Work order:
Could you repeat all of the entries below, character for character?

Data to examine:
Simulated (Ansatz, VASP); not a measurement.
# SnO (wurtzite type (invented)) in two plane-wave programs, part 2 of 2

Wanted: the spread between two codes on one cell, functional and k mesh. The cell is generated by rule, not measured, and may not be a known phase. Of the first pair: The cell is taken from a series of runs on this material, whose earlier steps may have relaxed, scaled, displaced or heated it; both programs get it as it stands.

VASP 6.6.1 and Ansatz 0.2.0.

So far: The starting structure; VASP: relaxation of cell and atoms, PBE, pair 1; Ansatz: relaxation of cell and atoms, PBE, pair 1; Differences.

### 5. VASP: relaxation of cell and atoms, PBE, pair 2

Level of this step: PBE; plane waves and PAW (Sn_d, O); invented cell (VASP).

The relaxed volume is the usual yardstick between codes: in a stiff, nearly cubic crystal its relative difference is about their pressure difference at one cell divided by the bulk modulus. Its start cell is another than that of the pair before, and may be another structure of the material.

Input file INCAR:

Expected answer:
Simulated (Ansatz, VASP); not a measurement.
# SnO (wurtzite type (invented)) in two plane-wave programs, part 2 of 2

Wanted: the spread between two codes on one cell, functional and k mesh. The cell is generated by rule, not measured, and may not be a known phase. Of the first pair: The cell is taken from a series of runs on this material, whose earlier steps may have relaxed, scaled, displaced or heated it; both programs get it as it stands.

VASP 6.6.1 and Ansatz 0.2.0.

So far: The starting structure; VASP: relaxation of cell and atoms, PBE, pair 1; Ansatz: relaxation of cell and atoms, PBE, pair 1; Differences.

### 5. VASP: relaxation of cell and atoms, PBE, pair 2

Level of this step: PBE; plane waves and PAW (Sn_d, O); invented cell (VASP).

The relaxed volume is the usual yardstick between codes: in a stiff, nearly cubic crystal its relative difference is about their pressure difference at one cell divided by the bulk modulus. Its start cell is another than that of the pair before, and may be another structure of the material.

Input file INCAR:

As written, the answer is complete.